**THE DATA**.
=== Begin Enclosure ===
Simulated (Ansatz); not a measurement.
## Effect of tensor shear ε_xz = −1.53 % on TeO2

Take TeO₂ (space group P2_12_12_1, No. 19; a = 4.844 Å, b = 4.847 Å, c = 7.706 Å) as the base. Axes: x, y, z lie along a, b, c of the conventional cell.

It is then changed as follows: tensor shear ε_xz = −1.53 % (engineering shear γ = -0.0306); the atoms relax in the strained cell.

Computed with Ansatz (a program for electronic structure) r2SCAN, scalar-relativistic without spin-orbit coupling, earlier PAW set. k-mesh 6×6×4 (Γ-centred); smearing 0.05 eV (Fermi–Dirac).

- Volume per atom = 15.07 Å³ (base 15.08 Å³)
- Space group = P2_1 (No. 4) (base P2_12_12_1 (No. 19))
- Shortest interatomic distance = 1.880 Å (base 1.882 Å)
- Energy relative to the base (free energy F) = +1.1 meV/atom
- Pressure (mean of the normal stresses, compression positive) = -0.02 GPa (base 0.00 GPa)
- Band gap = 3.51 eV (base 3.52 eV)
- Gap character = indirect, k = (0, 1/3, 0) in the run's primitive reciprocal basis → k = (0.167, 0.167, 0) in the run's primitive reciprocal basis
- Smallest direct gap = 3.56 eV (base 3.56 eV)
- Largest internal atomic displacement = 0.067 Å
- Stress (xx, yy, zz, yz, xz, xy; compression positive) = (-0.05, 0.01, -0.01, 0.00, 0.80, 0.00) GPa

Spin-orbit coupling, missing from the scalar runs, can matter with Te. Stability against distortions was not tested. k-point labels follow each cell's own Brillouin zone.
=== End Enclosure ===

**ACTION ITEM**.
From the first line of the records to the line containing "- Stress (xx, yy, zz, yz, xz, xy;", inclusive, transcribe everything exactly and leave out the rest.

**ANSWER SPACE**.
Simulated (Ansatz); not a measurement.
## Effect of tensor shear ε_xz = −1.53 % on TeO2

Take TeO₂ (space group P2_12_12_1, No. 19; a = 4.844 Å, b = 4.847 Å, c = 7.706 Å) as the base. Axes: x, y, z lie along a, b, c of the conventional cell.

It is then changed as follows: tensor shear ε_xz = −1.53 % (engineering shear γ = -0.0306); the atoms relax in the strained cell.

Computed with Ansatz (a program for electronic structure) r2SCAN, scalar-relativistic without spin-orbit coupling, earlier PAW set. k-mesh 6×6×4 (Γ-centred); smearing 0.05 eV (Fermi–Dirac).

- Volume per atom = 15.07 Å³ (base 15.08 Å³)
- Space group = P2_1 (No. 4) (base P2_12_12_1 (No. 19))
- Shortest interatomic distance = 1.880 Å (base 1.882 Å)
- Energy relative to the base (free energy F) = +1.1 meV/atom
- Pressure (mean of the normal stresses, compression positive) = -0.02 GPa (base 0.00 GPa)
- Band gap = 3.51 eV (base 3.52 eV)
- Gap character = indirect, k = (0, 1/3, 0) in the run's primitive reciprocal basis → k = (0.167, 0.167, 0) in the run's primitive reciprocal basis
- Smallest direct gap = 3.56 eV (base 3.56 eV)
- Largest internal atomic displacement = 0.067 Å
- Stress (xx, yy, zz, yz, xz, xy; compression positive) = (-0.05, 0.01, -0.01, 0.00, 0.80, 0.00) GPa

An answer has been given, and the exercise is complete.